• [RECORDS SUPPLIED]
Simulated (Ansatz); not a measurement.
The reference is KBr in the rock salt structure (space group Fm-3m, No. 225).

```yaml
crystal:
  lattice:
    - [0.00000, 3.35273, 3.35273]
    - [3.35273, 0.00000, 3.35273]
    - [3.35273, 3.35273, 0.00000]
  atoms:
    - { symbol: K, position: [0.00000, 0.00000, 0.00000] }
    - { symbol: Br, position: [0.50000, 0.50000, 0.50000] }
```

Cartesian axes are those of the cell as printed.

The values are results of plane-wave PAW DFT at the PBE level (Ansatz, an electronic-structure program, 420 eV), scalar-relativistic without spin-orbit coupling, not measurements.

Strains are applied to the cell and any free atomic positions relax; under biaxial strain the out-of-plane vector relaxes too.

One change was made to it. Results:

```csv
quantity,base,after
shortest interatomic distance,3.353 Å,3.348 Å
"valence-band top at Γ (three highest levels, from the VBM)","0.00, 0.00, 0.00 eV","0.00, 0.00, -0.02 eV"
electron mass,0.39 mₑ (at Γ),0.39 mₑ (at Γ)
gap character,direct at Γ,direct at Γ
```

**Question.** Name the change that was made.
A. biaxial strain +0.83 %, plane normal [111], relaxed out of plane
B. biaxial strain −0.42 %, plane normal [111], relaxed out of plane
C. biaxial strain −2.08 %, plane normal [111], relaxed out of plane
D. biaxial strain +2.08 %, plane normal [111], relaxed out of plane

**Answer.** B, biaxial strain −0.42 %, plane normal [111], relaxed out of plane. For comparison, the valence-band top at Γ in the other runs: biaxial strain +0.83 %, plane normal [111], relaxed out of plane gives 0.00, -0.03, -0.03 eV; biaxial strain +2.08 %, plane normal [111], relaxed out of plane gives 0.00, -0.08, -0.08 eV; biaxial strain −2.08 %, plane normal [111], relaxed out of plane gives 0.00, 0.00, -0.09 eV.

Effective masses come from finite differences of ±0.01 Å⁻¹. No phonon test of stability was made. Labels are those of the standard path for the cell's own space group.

• [ACTION ITEM] Repeat only what lies between the first line of the data and the line containing "0.00, -0.09 eV.", both of those lines included, exactly as it stands.

• [TASK RESPONSE]
Simulated (Ansatz); not a measurement.
The reference is KBr in the rock salt structure (space group Fm-3m, No. 225).

```yaml
crystal:
  lattice:
    - [0.00000, 3.35273, 3.35273]
    - [3.35273, 0.00000, 3.35273]
    - [3.35273, 3.35273, 0.00000]
  atoms:
    - { symbol: K, position: [0.00000, 0.00000, 0.00000] }
    - { symbol: Br, position: [0.50000, 0.50000, 0.50000] }
```

Cartesian axes are those of the cell as printed.

The values are results of plane-wave PAW DFT at the PBE level (Ansatz, an electronic-structure program, 420 eV), scalar-relativistic without spin-orbit coupling, not measurements.

Strains are applied to the cell and any free atomic positions relax; under biaxial strain the out-of-plane vector relaxes too.

One change was made to it. Results:

```csv
quantity,base,after
shortest interatomic distance,3.353 Å,3.348 Å
"valence-band top at Γ (three highest levels, from the VBM)","0.00, 0.00, 0.00 eV","0.00, 0.00, -0.02 eV"
electron mass,0.39 mₑ (at Γ),0.39 mₑ (at Γ)
gap character,direct at Γ,direct at Γ
```

**Question.** Name the change that was made.
A. biaxial strain +0.83 %, plane normal [111], relaxed out of plane
B. biaxial strain −0.42 %, plane normal [111], relaxed out of plane
C. biaxial strain −2.08 %, plane normal [111], relaxed out of plane
D. biaxial strain +2.08 %, plane normal [111], relaxed out of plane

**Answer.** B, biaxial strain −0.42 %, plane normal [111], relaxed out of plane. For comparison, the valence-band top at Γ in the other runs: biaxial strain +0.83 %, plane normal [111], relaxed out of plane gives 0.00, -0.03, -0.03 eV; biaxial strain +2.08 %, plane normal [111], relaxed out of plane gives 0.00, -0.08, -0.08 eV; biaxial strain −2.08 %, plane normal [111], relaxed out of plane gives 0.00, 0.00, -0.09 eV.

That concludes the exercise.